ACTION ITEM: The expected output is every entry below, exact in every character.

LISTED ENTRIES:
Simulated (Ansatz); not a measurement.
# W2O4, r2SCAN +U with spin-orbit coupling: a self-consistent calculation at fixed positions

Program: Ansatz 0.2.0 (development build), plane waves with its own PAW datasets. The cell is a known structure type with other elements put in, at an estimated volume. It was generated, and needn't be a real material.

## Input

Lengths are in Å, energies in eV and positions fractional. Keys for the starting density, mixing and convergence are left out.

ANSWER SECTION:
Simulated (Ansatz); not a measurement.
# W2O4, r2SCAN +U with spin-orbit coupling: a self-consistent calculation at fixed positions

Program: Ansatz 0.2.0 (development build), plane waves with its own PAW datasets. The cell is a known structure type with other elements put in, at an estimated volume. It was generated, and needn't be a real material.

## Input

Lengths are in Å, energies in eV and positions fractional. Keys for the starting density, mixing and convergence are left out.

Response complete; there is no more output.